Exercise ->
Lines after the one containing "A: Chalcedony -1.95;" are to be omitted; print exactly each line from the start of the records up to and including it.

The data ->
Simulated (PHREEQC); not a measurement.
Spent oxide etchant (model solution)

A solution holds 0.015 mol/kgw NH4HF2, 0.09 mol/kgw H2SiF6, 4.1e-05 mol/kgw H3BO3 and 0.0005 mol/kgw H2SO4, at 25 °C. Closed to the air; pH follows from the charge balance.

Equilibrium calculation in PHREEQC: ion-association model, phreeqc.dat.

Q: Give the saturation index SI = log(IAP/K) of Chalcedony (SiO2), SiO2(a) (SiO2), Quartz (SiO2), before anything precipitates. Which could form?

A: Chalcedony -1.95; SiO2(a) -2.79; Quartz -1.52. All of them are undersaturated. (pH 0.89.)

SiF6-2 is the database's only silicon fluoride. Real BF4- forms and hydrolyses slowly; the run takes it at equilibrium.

Expected answer ->
Simulated (PHREEQC); not a measurement.
Spent oxide etchant (model solution)

A solution holds 0.015 mol/kgw NH4HF2, 0.09 mol/kgw H2SiF6, 4.1e-05 mol/kgw H3BO3 and 0.0005 mol/kgw H2SO4, at 25 °C. Closed to the air; pH follows from the charge balance.

Equilibrium calculation in PHREEQC: ion-association model, phreeqc.dat.

Q: Give the saturation index SI = log(IAP/K) of Chalcedony (SiO2), SiO2(a) (SiO2), Quartz (SiO2), before anything precipitates. Which could form?

A: Chalcedony -1.95; SiO2(a) -2.79; Quartz -1.52. All of them are undersaturated. (pH 0.89.)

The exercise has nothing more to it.